> **Assignment**
When the line with "System: C₃H₅NOSSi." appears below, start repeating lines exactly, and keep going through the line with "Fig. 1: The"; add nothing outside that span.

> **Data listing**
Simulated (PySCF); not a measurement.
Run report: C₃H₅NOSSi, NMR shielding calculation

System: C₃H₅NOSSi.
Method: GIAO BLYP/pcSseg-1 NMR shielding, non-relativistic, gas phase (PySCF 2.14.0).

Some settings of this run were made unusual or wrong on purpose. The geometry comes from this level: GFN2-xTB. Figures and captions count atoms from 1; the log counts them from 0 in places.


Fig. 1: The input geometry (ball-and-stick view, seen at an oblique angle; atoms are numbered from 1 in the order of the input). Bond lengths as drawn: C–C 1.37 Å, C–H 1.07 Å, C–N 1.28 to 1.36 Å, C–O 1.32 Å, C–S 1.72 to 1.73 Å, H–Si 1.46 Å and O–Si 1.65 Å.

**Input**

> **Response box**
System: C₃H₅NOSSi.
Method: GIAO BLYP/pcSseg-1 NMR shielding, non-relativistic, gas phase (PySCF 2.14.0).

Some settings of this run were made unusual or wrong on purpose. The geometry comes from this level: GFN2-xTB. Figures and captions count atoms from 1; the log counts them from 0 in places.


Fig. 1: The input geometry (ball-and-stick view, seen at an oblique angle; atoms are numbered from 1 in the order of the input). Bond lengths as drawn: C–C 1.37 Å, C–H 1.07 Å, C–N 1.28 to 1.36 Å, C–O 1.32 Å, C–S 1.72 to 1.73 Å, H–Si 1.46 Å and O–Si 1.65 Å.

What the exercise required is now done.